▸ **Brief**
Repeat the entries below exactly, missing none.

+ + +

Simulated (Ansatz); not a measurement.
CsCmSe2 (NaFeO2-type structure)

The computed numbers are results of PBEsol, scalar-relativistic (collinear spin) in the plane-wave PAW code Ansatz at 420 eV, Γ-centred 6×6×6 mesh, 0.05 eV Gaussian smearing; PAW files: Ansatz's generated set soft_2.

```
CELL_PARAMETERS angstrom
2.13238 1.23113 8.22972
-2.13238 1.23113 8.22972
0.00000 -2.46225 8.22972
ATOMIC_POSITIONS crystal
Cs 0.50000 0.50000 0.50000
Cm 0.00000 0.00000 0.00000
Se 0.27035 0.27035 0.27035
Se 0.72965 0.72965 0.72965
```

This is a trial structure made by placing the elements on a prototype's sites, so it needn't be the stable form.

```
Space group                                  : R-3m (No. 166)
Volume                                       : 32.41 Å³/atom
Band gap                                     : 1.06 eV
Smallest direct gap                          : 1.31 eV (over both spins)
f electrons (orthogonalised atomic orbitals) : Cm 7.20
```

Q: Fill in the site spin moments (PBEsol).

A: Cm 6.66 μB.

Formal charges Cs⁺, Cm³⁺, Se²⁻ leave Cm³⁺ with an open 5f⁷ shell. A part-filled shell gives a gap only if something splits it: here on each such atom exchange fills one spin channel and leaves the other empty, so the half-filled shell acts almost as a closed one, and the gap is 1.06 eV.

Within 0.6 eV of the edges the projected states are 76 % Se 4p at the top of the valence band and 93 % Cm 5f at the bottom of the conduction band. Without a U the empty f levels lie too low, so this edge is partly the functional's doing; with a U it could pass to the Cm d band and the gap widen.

+ + +

▸ **Problem solution**
Simulated (Ansatz); not a measurement.
CsCmSe2 (NaFeO2-type structure)

The computed numbers are results of PBEsol, scalar-relativistic (collinear spin) in the plane-wave PAW code Ansatz at 420 eV, Γ-centred 6×6×6 mesh, 0.05 eV Gaussian smearing; PAW files: Ansatz's generated set soft_2.

```
CELL_PARAMETERS angstrom
2.13238 1.23113 8.22972
-2.13238 1.23113 8.22972
0.00000 -2.46225 8.22972
ATOMIC_POSITIONS crystal
Cs 0.50000 0.50000 0.50000
Cm 0.00000 0.00000 0.00000
Se 0.27035 0.27035 0.27035
Se 0.72965 0.72965 0.72965
```

This is a trial structure made by placing the elements on a prototype's sites, so it needn't be the stable form.

```
Space group                                  : R-3m (No. 166)
Volume                                       : 32.41 Å³/atom
Band gap                                     : 1.06 eV
Smallest direct gap                          : 1.31 eV (over both spins)
f electrons (orthogonalised atomic orbitals) : Cm 7.20
```

Q: Fill in the site spin moments (PBEsol).

A: Cm 6.66 μB.

Formal charges Cs⁺, Cm³⁺, Se²⁻ leave Cm³⁺ with an open 5f⁷ shell. A part-filled shell gives a gap only if something splits it: here on each such atom exchange fills one spin channel and leaves the other empty, so the half-filled shell acts almost as a closed one, and the gap is 1.06 eV.

Within 0.6 eV of the edges the projected states are 76 % Se 4p at the top of the valence band and 93 % Cm 5f at the bottom of the conduction band. Without a U the empty f levels lie too low, so this edge is partly the functional's doing; with a U it could pass to the Cm d band and the gap widen.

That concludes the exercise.